> _EXERCISE_: Set down exactly the lines of the records from the top to the line containing "- k mesh: 10 × 10 × 10"; include both.

> _DATA PROVIDED_:
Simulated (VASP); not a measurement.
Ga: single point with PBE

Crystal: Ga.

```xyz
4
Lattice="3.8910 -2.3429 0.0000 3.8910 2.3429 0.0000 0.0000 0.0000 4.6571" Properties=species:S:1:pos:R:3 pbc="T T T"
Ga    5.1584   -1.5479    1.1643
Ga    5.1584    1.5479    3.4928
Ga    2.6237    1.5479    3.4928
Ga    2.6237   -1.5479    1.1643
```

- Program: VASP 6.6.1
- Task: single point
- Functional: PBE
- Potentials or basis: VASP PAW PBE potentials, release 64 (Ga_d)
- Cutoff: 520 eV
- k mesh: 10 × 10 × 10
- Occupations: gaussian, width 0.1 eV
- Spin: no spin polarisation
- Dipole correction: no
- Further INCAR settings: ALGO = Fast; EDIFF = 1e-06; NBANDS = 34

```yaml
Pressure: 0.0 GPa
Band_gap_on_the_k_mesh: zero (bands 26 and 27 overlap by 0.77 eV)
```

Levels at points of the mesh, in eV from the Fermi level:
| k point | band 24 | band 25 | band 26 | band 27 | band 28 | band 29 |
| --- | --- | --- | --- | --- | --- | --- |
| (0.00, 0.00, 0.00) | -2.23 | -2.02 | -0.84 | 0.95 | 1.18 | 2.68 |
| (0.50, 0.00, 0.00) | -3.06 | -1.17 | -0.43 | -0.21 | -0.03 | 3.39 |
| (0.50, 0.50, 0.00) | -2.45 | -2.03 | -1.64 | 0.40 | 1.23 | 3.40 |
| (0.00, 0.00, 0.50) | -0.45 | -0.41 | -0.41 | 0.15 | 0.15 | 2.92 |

> _WORKED SOLUTION_:
Simulated (VASP); not a measurement.
Ga: single point with PBE

Crystal: Ga.

```xyz
4
Lattice="3.8910 -2.3429 0.0000 3.8910 2.3429 0.0000 0.0000 0.0000 4.6571" Properties=species:S:1:pos:R:3 pbc="T T T"
Ga    5.1584   -1.5479    1.1643
Ga    5.1584    1.5479    3.4928
Ga    2.6237    1.5479    3.4928
Ga    2.6237   -1.5479    1.1643
```

- Program: VASP 6.6.1
- Task: single point
- Functional: PBE
- Potentials or basis: VASP PAW PBE potentials, release 64 (Ga_d)
- Cutoff: 520 eV
- k mesh: 10 × 10 × 10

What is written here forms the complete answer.